### Entries supplied
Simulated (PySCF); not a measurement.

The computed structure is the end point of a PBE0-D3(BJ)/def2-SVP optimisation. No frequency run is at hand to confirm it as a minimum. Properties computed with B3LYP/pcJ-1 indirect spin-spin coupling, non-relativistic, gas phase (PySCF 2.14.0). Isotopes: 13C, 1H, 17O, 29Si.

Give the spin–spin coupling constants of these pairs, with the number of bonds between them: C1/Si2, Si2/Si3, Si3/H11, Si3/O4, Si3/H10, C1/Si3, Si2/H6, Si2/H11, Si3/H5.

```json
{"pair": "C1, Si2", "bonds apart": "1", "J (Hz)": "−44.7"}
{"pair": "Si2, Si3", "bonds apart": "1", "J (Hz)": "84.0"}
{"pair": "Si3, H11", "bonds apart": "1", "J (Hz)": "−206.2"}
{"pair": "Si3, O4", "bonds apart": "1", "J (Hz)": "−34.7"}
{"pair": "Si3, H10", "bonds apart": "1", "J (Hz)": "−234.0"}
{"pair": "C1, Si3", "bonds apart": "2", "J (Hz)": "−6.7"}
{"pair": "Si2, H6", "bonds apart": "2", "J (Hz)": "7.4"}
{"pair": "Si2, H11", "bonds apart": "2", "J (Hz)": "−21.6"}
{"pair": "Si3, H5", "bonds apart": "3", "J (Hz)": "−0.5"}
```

### Work instruction
For this exercise, transcribe the whole listing verbatim.

### Exercise answer
Simulated (PySCF); not a measurement.

The computed structure is the end point of a PBE0-D3(BJ)/def2-SVP optimisation. No frequency run is at hand to confirm it as a minimum. Properties computed with B3LYP/pcJ-1 indirect spin-spin coupling, non-relativistic, gas phase (PySCF 2.14.0). Isotopes: 13C, 1H, 17O, 29Si.

Give the spin–spin coupling constants of these pairs, with the number of bonds between them: C1/Si2, Si2/Si3, Si3/H11, Si3/O4, Si3/H10, C1/Si3, Si2/H6, Si2/H11, Si3/H5.

```json
{"pair": "C1, Si2", "bonds apart": "1", "J (Hz)": "−44.7"}
{"pair": "Si2, Si3", "bonds apart": "1", "J (Hz)": "84.0"}
{"pair": "Si3, H11", "bonds apart": "1", "J (Hz)": "−206.2"}
{"pair": "Si3, O4", "bonds apart": "1", "J (Hz)": "−34.7"}
{"pair": "Si3, H10", "bonds apart": "1", "J (Hz)": "−234.0"}
{"pair": "C1, Si3", "bonds apart": "2", "J (Hz)": "−6.7"}
{"pair": "Si2, H6", "bonds apart": "2", "J (Hz)": "7.4"}
{"pair": "Si2, H11", "bonds apart": "2", "J (Hz)": "−21.6"}
{"pair": "Si3, H5", "bonds apart": "3", "J (Hz)": "−0.5"}
```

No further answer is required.